**Action item**
Please set down all of the data below verbatim.

**Source information**
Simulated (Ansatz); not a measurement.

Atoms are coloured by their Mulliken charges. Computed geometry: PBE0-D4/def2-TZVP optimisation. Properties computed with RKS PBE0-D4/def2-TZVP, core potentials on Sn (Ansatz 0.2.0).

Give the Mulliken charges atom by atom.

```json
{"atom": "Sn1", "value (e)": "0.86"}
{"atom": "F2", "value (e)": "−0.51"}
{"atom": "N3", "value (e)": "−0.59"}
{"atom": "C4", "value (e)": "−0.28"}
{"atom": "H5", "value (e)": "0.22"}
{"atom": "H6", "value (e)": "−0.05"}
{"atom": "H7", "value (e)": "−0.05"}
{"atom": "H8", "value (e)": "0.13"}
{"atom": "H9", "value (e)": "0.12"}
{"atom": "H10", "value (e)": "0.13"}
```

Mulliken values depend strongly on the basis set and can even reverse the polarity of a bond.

**Exercise solution**
Simulated (Ansatz); not a measurement.

Atoms are coloured by their Mulliken charges. Computed geometry: PBE0-D4/def2-TZVP optimisation. Properties computed with RKS PBE0-D4/def2-TZVP, core potentials on Sn (Ansatz 0.2.0).

Give the Mulliken charges atom by atom.

```json
{"atom": "Sn1", "value (e)": "0.86"}
{"atom": "F2", "value (e)": "−0.51"}
{"atom": "N3", "value (e)": "−0.59"}
{"atom": "C4", "value (e)": "−0.28"}
{"atom": "H5", "value (e)": "0.22"}
{"atom": "H6", "value (e)": "−0.05"}
{"atom": "H7", "value (e)": "−0.05"}
{"atom": "H8", "value (e)": "0.13"}
{"atom": "H9", "value (e)": "0.12"}
{"atom": "H10", "value (e)": "0.13"}
```

Mulliken values depend strongly on the basis set and can even reverse the polarity of a bond.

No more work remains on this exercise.